(WORK INSTRUCTION) From the very first line down to the line containing "Moments meant for", write out the material exactly as it appears, and no more.

START PROVIDED DATA
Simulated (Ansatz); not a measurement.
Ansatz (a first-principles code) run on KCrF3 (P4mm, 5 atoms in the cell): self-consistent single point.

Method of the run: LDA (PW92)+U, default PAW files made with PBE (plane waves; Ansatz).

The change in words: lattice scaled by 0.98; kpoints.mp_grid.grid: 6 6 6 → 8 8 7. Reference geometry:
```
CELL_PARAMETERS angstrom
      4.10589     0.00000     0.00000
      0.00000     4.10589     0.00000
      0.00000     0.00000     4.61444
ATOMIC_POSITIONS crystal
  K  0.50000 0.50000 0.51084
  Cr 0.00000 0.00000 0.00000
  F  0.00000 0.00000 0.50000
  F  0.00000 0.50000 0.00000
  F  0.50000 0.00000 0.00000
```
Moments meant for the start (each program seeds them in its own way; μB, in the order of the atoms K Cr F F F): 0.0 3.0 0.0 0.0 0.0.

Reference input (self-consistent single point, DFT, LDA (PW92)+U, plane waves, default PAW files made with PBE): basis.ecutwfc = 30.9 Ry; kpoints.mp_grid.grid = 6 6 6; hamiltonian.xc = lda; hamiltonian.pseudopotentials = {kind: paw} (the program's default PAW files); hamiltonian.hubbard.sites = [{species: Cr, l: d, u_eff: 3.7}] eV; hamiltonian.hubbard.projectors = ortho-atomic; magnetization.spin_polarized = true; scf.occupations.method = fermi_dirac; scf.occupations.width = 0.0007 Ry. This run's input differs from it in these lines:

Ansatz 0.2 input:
END PROVIDED DATA

(YOUR RESPONSE)
Simulated (Ansatz); not a measurement.
Ansatz (a first-principles code) run on KCrF3 (P4mm, 5 atoms in the cell): self-consistent single point.

Method of the run: LDA (PW92)+U, default PAW files made with PBE (plane waves; Ansatz).

The change in words: lattice scaled by 0.98; kpoints.mp_grid.grid: 6 6 6 → 8 8 7. Reference geometry:
```
CELL_PARAMETERS angstrom
      4.10589     0.00000     0.00000
      0.00000     4.10589     0.00000
      0.00000     0.00000     4.61444
ATOMIC_POSITIONS crystal
  K  0.50000 0.50000 0.51084
  Cr 0.00000 0.00000 0.00000
  F  0.00000 0.00000 0.50000
  F  0.00000 0.50000 0.00000
  F  0.50000 0.00000 0.00000
```
Moments meant for the start (each program seeds them in its own way; μB, in the order of the atoms K Cr F F F): 0.0 3.0 0.0 0.0 0.0.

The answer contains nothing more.